An exact retyping of every record is required.

= = = = = = =

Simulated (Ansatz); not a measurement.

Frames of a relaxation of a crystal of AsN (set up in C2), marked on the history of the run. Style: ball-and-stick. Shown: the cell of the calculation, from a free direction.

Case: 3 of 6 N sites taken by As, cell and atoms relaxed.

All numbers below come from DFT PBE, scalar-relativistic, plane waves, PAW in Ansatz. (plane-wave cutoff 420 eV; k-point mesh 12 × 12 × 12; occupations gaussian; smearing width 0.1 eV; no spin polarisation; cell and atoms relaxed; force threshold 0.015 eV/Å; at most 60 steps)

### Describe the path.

= = = = = = =

WRITTEN RESPONSE —
Simulated (Ansatz); not a measurement.

Frames of a relaxation of a crystal of AsN (set up in C2), marked on the history of the run. Style: ball-and-stick. Shown: the cell of the calculation, from a free direction.

Case: 3 of 6 N sites taken by As, cell and atoms relaxed.

All numbers below come from DFT PBE, scalar-relativistic, plane waves, PAW in Ansatz. (plane-wave cutoff 420 eV; k-point mesh 12 × 12 × 12; occupations gaussian; smearing width 0.1 eV; no spin polarisation; cell and atoms relaxed; force threshold 0.015 eV/Å; at most 60 steps)

### Describe the path.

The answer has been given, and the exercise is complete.